Work order. In the listing below, find the line containing "The structure of" and the line containing "Style: ball-and-stick. Shown: the". Repeat exactly those two lines and every line between them, nothing more.

Source data.

———

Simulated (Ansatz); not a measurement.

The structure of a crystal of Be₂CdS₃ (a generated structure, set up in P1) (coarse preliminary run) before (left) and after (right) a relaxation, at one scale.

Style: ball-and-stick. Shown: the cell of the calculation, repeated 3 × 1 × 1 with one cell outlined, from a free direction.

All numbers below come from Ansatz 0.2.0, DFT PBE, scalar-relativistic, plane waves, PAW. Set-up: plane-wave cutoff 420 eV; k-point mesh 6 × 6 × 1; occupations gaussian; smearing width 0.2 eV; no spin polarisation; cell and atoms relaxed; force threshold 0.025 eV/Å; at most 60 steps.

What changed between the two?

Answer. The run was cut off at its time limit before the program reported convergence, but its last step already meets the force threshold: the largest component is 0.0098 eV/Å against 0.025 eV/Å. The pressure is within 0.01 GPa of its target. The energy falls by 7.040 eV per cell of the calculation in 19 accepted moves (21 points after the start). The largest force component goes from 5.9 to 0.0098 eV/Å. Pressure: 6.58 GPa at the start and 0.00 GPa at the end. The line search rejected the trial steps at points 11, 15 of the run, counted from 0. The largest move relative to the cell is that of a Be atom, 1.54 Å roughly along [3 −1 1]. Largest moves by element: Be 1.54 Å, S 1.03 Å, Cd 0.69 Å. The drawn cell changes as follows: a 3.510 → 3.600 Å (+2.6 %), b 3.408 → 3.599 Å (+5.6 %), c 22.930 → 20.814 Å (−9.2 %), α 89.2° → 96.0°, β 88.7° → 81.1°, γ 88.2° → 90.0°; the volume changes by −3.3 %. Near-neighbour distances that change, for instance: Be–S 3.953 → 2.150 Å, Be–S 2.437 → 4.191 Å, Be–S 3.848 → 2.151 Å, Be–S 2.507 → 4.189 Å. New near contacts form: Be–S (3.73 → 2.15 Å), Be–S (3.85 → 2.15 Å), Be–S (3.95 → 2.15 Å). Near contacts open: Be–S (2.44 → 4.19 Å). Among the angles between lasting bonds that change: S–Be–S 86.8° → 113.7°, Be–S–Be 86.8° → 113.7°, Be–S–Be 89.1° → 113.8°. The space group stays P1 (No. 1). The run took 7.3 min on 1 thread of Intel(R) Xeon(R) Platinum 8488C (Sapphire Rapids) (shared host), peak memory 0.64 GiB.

———

Response box.
The structure of a crystal of Be₂CdS₃ (a generated structure, set up in P1) (coarse preliminary run) before (left) and after (right) a relaxation, at one scale.

Style: ball-and-stick. Shown: the cell of the calculation, repeated 3 × 1 × 1 with one cell outlined, from a free direction.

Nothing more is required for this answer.